Requirement:
Return only the lines running from the top of the entries to the line with "Space group P4mm", inclusive, exactly as written.

+ + + +
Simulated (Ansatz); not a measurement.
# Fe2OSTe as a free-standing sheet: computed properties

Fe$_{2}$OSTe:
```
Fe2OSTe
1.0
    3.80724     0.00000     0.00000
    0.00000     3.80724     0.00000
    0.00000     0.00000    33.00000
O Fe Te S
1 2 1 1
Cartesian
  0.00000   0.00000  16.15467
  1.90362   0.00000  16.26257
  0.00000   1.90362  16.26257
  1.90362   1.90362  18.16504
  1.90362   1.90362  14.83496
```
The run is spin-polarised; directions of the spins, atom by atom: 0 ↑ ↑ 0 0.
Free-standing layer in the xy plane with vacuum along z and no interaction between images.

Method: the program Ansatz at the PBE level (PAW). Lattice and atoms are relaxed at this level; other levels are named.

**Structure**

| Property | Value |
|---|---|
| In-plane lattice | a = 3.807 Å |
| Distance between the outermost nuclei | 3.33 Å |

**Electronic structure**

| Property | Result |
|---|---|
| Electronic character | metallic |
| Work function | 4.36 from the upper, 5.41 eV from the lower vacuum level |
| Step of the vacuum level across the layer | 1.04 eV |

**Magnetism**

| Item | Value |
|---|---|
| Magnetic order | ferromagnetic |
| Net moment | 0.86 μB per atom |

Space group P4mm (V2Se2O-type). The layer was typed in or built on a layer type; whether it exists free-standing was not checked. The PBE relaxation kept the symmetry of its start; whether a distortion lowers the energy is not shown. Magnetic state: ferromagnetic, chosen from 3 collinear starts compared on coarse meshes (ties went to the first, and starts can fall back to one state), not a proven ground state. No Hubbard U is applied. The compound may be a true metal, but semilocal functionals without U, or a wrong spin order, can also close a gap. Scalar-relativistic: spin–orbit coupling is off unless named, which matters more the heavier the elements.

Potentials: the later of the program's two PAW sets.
+ + + +

Solution:
Simulated (Ansatz); not a measurement.
# Fe2OSTe as a free-standing sheet: computed properties

Fe$_{2}$OSTe:
```
Fe2OSTe
1.0
    3.80724     0.00000     0.00000
    0.00000     3.80724     0.00000
    0.00000     0.00000    33.00000
O Fe Te S
1 2 1 1
Cartesian
  0.00000   0.00000  16.15467
  1.90362   0.00000  16.26257
  0.00000   1.90362  16.26257
  1.90362   1.90362  18.16504
  1.90362   1.90362  14.83496
```
The run is spin-polarised; directions of the spins, atom by atom: 0 ↑ ↑ 0 0.
Free-standing layer in the xy plane with vacuum along z and no interaction between images.

Method: the program Ansatz at the PBE level (PAW). Lattice and atoms are relaxed at this level; other levels are named.

**Structure**

| Property | Value |
|---|---|
| In-plane lattice | a = 3.807 Å |
| Distance between the outermost nuclei | 3.33 Å |

**Electronic structure**

| Property | Result |
|---|---|
| Electronic character | metallic |
| Work function | 4.36 from the upper, 5.41 eV from the lower vacuum level |
| Step of the vacuum level across the layer | 1.04 eV |

**Magnetism**

| Item | Value |
|---|---|
| Magnetic order | ferromagnetic |
| Net moment | 0.86 μB per atom |

Space group P4mm (V2Se2O-type). The layer was typed in or built on a layer type; whether it exists free-standing was not checked. The PBE relaxation kept the symmetry of its start; whether a distortion lowers the energy is not shown. Magnetic state: ferromagnetic, chosen from 3 collinear starts compared on coarse meshes (ties went to the first, and starts can fall back to one state), not a proven ground state. No Hubbard U is applied. The compound may be a true metal, but semilocal functionals without U, or a wrong spin order, can also close a gap. Scalar-relativistic: spin–orbit coupling is off unless named, which matters more the heavier the elements.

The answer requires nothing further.